→ INPUT DATA
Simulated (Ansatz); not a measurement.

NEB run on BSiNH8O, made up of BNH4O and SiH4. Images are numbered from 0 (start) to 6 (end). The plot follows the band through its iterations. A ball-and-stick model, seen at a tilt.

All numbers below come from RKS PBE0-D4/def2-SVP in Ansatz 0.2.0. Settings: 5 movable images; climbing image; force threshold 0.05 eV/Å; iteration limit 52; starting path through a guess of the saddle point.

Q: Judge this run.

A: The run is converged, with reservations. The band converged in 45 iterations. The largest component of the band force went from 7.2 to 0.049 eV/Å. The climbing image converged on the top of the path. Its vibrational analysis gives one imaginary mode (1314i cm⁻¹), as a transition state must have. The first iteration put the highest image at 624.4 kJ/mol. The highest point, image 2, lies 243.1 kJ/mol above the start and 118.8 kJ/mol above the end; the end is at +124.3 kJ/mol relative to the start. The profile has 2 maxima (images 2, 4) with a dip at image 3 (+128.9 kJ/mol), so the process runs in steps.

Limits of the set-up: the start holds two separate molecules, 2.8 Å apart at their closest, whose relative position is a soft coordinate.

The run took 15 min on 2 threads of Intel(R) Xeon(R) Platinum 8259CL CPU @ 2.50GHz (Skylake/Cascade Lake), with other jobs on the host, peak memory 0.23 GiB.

→ WORK TASK
Please transcribe the material line by line, exactly, from its opening line through the line that contains "NEB run on BSiNH8O, made".

→ WRITTEN SOLUTION
Simulated (Ansatz); not a measurement.

NEB run on BSiNH8O, made up of BNH4O and SiH4. Images are numbered from 0 (start) to 6 (end). The plot follows the band through its iterations. A ball-and-stick model, seen at a tilt.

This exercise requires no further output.